Assignment
For the records below, output each line exactly as it appears, from the first through the line with "A: gap on the".

Record excerpts
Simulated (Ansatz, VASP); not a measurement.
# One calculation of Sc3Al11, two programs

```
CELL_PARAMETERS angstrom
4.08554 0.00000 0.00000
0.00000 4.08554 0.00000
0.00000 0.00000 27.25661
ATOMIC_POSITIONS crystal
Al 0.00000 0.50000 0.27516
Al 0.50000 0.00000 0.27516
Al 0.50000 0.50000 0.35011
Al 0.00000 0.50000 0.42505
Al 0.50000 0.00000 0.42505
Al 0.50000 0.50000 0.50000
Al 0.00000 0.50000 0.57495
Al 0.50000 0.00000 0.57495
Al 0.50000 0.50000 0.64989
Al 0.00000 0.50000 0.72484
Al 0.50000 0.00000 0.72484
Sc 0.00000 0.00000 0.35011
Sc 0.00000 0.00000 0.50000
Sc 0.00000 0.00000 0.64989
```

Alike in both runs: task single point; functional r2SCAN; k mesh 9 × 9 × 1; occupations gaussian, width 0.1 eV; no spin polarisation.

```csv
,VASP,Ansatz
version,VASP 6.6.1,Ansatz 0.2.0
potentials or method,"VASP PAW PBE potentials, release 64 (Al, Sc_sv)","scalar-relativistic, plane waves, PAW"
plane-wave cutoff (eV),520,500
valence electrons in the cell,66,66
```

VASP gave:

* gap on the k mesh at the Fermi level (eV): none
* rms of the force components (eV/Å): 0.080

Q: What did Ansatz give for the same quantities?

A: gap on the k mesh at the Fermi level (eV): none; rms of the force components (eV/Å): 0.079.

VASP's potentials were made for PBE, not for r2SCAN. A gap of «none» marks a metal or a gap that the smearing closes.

Problem solution
Simulated (Ansatz, VASP); not a measurement.
# One calculation of Sc3Al11, two programs

```
CELL_PARAMETERS angstrom
4.08554 0.00000 0.00000
0.00000 4.08554 0.00000
0.00000 0.00000 27.25661
ATOMIC_POSITIONS crystal
Al 0.00000 0.50000 0.27516
Al 0.50000 0.00000 0.27516
Al 0.50000 0.50000 0.35011
Al 0.00000 0.50000 0.42505
Al 0.50000 0.00000 0.42505
Al 0.50000 0.50000 0.50000
Al 0.00000 0.50000 0.57495
Al 0.50000 0.00000 0.57495
Al 0.50000 0.50000 0.64989
Al 0.00000 0.50000 0.72484
Al 0.50000 0.00000 0.72484
Sc 0.00000 0.00000 0.35011
Sc 0.00000 0.00000 0.50000
Sc 0.00000 0.00000 0.64989
```

Alike in both runs: task single point; functional r2SCAN; k mesh 9 × 9 × 1; occupations gaussian, width 0.1 eV; no spin polarisation.

```csv
,VASP,Ansatz
version,VASP 6.6.1,Ansatz 0.2.0
potentials or method,"VASP PAW PBE potentials, release 64 (Al, Sc_sv)","scalar-relativistic, plane waves, PAW"
plane-wave cutoff (eV),520,500
valence electrons in the cell,66,66
```

VASP gave:

* gap on the k mesh at the Fermi level (eV): none
* rms of the force components (eV/Å): 0.080

Q: What did Ansatz give for the same quantities?

A: gap on the k mesh at the Fermi level (eV): none; rms of the force components (eV/Å): 0.079.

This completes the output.